» **ACTIVITY**:
In the listing below, locate the line that contains "# Hg (P6_3/mmc)" and the line that contains "## (1) The cell of the first run". Restate word for word those two lines and every line between them, and nothing else.

» **RECORDS PROVIDED**:
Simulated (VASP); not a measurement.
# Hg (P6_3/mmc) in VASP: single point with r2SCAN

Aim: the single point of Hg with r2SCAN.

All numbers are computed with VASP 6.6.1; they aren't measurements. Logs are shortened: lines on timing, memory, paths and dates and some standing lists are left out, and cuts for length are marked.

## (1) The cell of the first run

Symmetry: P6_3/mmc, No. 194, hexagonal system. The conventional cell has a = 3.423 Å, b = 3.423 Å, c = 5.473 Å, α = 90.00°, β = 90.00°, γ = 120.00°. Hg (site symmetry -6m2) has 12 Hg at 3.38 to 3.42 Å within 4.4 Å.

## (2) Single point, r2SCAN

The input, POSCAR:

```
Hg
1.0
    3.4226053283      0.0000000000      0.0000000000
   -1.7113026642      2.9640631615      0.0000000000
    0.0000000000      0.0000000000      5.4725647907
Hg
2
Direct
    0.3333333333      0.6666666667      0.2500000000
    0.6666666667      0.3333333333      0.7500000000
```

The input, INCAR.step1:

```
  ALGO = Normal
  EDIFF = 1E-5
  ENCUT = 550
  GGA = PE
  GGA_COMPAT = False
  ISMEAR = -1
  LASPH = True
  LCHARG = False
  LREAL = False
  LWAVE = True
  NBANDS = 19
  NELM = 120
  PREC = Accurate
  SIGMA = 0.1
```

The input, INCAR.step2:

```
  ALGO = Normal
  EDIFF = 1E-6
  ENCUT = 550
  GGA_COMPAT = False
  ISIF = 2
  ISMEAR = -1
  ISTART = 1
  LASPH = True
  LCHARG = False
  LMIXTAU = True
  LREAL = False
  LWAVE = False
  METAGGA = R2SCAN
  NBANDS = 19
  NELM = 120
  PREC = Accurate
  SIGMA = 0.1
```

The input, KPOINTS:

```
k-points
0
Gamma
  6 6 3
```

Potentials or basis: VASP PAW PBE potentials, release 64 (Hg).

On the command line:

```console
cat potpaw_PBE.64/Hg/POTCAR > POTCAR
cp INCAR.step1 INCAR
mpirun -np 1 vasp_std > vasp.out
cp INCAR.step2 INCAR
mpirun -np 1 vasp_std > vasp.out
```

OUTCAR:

» **WRITTEN ANSWER**:
# Hg (P6_3/mmc) in VASP: single point with r2SCAN

Aim: the single point of Hg with r2SCAN.

All numbers are computed with VASP 6.6.1; they aren't measurements. Logs are shortened: lines on timing, memory, paths and dates and some standing lists are left out, and cuts for length are marked.

## (1) The cell of the first run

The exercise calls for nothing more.